◆ WORK ORDER ◆
Repeat the entries verbatim.

** DATA FOR REVIEW follows **

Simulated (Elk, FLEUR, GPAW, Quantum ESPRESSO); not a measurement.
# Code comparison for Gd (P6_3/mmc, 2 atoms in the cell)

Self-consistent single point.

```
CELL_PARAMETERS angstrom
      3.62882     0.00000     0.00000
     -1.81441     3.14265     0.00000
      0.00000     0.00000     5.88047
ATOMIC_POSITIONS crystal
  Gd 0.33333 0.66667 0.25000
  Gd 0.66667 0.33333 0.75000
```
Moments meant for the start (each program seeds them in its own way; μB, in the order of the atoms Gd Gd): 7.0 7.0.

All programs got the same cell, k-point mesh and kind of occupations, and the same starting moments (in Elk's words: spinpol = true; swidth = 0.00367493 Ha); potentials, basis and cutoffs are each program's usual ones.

** End of DATA FOR REVIEW **

◆ EXERCISE OUTPUT ◆
Simulated (Elk, FLEUR, GPAW, Quantum ESPRESSO); not a measurement.
# Code comparison for Gd (P6_3/mmc, 2 atoms in the cell)

Self-consistent single point.

```
CELL_PARAMETERS angstrom
      3.62882     0.00000     0.00000
     -1.81441     3.14265     0.00000
      0.00000     0.00000     5.88047
ATOMIC_POSITIONS crystal
  Gd 0.33333 0.66667 0.25000
  Gd 0.66667 0.33333 0.75000
```
Moments meant for the start (each program seeds them in its own way; μB, in the order of the atoms Gd Gd): 7.0 7.0.

All programs got the same cell, k-point mesh and kind of occupations, and the same starting moments (in Elk's words: spinpol = true; swidth = 0.00367493 Ha); potentials, basis and cutoffs are each program's usual ones.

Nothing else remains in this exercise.